**Work item:**
Keep only the lines from the start of the data through the line containing "Answer: The state", and output them exactly.

**Input data:**
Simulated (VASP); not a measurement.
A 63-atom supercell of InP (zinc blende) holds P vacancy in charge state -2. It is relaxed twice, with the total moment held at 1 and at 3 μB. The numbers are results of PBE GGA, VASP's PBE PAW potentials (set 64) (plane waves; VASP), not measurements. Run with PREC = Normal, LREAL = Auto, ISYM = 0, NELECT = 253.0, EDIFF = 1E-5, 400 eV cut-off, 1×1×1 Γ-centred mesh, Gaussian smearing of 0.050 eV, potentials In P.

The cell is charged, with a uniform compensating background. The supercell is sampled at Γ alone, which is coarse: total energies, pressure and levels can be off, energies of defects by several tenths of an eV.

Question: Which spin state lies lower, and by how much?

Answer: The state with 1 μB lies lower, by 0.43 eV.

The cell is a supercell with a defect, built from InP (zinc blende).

**Response box:**
Simulated (VASP); not a measurement.
A 63-atom supercell of InP (zinc blende) holds P vacancy in charge state -2. It is relaxed twice, with the total moment held at 1 and at 3 μB. The numbers are results of PBE GGA, VASP's PBE PAW potentials (set 64) (plane waves; VASP), not measurements. Run with PREC = Normal, LREAL = Auto, ISYM = 0, NELECT = 253.0, EDIFF = 1E-5, 400 eV cut-off, 1×1×1 Γ-centred mesh, Gaussian smearing of 0.050 eV, potentials In P.

The cell is charged, with a uniform compensating background. The supercell is sampled at Γ alone, which is coarse: total energies, pressure and levels can be off, energies of defects by several tenths of an eV.

Question: Which spin state lies lower, and by how much?

Answer: The state with 1 μB lies lower, by 0.43 eV.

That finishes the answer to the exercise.